::: Data

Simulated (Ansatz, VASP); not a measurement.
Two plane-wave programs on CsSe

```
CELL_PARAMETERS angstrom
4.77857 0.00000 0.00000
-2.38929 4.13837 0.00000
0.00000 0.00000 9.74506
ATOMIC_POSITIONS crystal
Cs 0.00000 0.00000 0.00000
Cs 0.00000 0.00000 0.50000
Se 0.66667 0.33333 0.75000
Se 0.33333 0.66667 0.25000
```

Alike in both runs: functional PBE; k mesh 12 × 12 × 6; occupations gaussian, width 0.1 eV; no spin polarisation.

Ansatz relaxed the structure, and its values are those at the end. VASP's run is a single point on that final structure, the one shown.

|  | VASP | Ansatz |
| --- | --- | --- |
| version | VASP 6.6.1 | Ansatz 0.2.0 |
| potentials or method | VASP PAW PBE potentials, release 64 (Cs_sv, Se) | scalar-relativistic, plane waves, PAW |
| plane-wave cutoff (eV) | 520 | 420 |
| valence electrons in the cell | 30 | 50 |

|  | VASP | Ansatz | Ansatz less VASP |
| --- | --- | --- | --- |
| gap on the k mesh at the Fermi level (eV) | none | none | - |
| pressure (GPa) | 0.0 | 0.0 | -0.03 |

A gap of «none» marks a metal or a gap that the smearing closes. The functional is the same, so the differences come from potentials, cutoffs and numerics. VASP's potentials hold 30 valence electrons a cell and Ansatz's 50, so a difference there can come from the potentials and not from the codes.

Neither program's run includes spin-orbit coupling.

::::::

Work task → Return the entries in full, keeping every line exactly as it is.

Written solution →
Simulated (Ansatz, VASP); not a measurement.
Two plane-wave programs on CsSe

```
CELL_PARAMETERS angstrom
4.77857 0.00000 0.00000
-2.38929 4.13837 0.00000
0.00000 0.00000 9.74506
ATOMIC_POSITIONS crystal
Cs 0.00000 0.00000 0.00000
Cs 0.00000 0.00000 0.50000
Se 0.66667 0.33333 0.75000
Se 0.33333 0.66667 0.25000
```

Alike in both runs: functional PBE; k mesh 12 × 12 × 6; occupations gaussian, width 0.1 eV; no spin polarisation.

Ansatz relaxed the structure, and its values are those at the end. VASP's run is a single point on that final structure, the one shown.

|  | VASP | Ansatz |
| --- | --- | --- |
| version | VASP 6.6.1 | Ansatz 0.2.0 |
| potentials or method | VASP PAW PBE potentials, release 64 (Cs_sv, Se) | scalar-relativistic, plane waves, PAW |
| plane-wave cutoff (eV) | 520 | 420 |
| valence electrons in the cell | 30 | 50 |

|  | VASP | Ansatz | Ansatz less VASP |
| --- | --- | --- | --- |
| gap on the k mesh at the Fermi level (eV) | none | none | - |
| pressure (GPa) | 0.0 | 0.0 | -0.03 |

A gap of «none» marks a metal or a gap that the smearing closes. The functional is the same, so the differences come from potentials, cutoffs and numerics. VASP's potentials hold 30 valence electrons a cell and Ansatz's 50, so a difference there can come from the potentials and not from the codes.

Neither program's run includes spin-orbit coupling.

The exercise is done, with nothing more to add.